(Beginning of EXTRACTED MATERIAL)
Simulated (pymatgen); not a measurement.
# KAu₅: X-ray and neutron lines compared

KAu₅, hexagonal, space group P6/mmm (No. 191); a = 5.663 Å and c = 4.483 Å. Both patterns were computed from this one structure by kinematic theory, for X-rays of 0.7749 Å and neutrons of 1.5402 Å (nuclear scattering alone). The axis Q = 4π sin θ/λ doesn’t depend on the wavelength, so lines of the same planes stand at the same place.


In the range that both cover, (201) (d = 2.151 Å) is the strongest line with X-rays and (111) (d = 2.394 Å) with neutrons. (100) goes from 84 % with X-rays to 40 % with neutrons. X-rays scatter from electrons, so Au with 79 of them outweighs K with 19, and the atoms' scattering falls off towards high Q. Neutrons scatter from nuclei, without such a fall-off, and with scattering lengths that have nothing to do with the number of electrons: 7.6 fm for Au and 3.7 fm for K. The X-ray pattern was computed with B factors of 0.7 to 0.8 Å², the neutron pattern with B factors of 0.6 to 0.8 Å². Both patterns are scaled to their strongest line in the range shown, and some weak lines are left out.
(End of EXTRACTED MATERIAL)

ASSIGNMENT: Each line of the data needs to be repeated exactly.

ANSWER AREA:
Simulated (pymatgen); not a measurement.
# KAu₅: X-ray and neutron lines compared

KAu₅, hexagonal, space group P6/mmm (No. 191); a = 5.663 Å and c = 4.483 Å. Both patterns were computed from this one structure by kinematic theory, for X-rays of 0.7749 Å and neutrons of 1.5402 Å (nuclear scattering alone). The axis Q = 4π sin θ/λ doesn’t depend on the wavelength, so lines of the same planes stand at the same place.


In the range that both cover, (201) (d = 2.151 Å) is the strongest line with X-rays and (111) (d = 2.394 Å) with neutrons. (100) goes from 84 % with X-rays to 40 % with neutrons. X-rays scatter from electrons, so Au with 79 of them outweighs K with 19, and the atoms' scattering falls off towards high Q. Neutrons scatter from nuclei, without such a fall-off, and with scattering lengths that have nothing to do with the number of electrons: 7.6 fm for Au and 3.7 fm for K. The X-ray pattern was computed with B factors of 0.7 to 0.8 Å², the neutron pattern with B factors of 0.6 to 0.8 Å². Both patterns are scaled to their strongest line in the range shown, and some weak lines are left out.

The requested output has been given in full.